● **Record extracts**:
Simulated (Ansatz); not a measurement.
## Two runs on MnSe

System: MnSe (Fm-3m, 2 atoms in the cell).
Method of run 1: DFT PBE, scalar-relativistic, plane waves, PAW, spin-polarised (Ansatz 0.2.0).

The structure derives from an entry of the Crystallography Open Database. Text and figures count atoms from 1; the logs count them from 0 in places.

● **Work instruction**:
The data must be retyped in full, exactly as it reads.

● **Written reply**:
Simulated (Ansatz); not a measurement.
## Two runs on MnSe

System: MnSe (Fm-3m, 2 atoms in the cell).
Method of run 1: DFT PBE, scalar-relativistic, plane waves, PAW, spin-polarised (Ansatz 0.2.0).

The structure derives from an entry of the Crystallography Open Database. Text and figures count atoms from 1; the logs count them from 0 in places.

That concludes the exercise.